::::::::

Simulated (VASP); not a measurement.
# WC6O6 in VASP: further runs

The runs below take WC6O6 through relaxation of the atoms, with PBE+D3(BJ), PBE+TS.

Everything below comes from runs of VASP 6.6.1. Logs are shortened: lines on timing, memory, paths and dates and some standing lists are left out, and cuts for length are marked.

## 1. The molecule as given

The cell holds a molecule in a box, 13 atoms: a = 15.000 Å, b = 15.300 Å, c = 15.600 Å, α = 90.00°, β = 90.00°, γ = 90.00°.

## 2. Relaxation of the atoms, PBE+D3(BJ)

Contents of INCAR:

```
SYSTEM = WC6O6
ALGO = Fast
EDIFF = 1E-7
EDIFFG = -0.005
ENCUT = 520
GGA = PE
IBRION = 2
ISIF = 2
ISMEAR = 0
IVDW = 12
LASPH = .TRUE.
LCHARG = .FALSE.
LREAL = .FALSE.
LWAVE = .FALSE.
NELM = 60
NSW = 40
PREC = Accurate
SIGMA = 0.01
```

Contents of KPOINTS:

::::::::

REQUIREMENT: An exact repeat of all the records is required.

EXERCISE OUTPUT:
Simulated (VASP); not a measurement.
# WC6O6 in VASP: further runs

The runs below take WC6O6 through relaxation of the atoms, with PBE+D3(BJ), PBE+TS.

Everything below comes from runs of VASP 6.6.1. Logs are shortened: lines on timing, memory, paths and dates and some standing lists are left out, and cuts for length are marked.

## 1. The molecule as given

The cell holds a molecule in a box, 13 atoms: a = 15.000 Å, b = 15.300 Å, c = 15.600 Å, α = 90.00°, β = 90.00°, γ = 90.00°.

## 2. Relaxation of the atoms, PBE+D3(BJ)

Contents of INCAR:

```
SYSTEM = WC6O6
ALGO = Fast
EDIFF = 1E-7
EDIFFG = -0.005
ENCUT = 520
GGA = PE
IBRION = 2
ISIF = 2
ISMEAR = 0
IVDW = 12
LASPH = .TRUE.
LCHARG = .FALSE.
LREAL = .FALSE.
LWAVE = .FALSE.
NELM = 60
NSW = 40
PREC = Accurate
SIGMA = 0.01
```

Contents of KPOINTS:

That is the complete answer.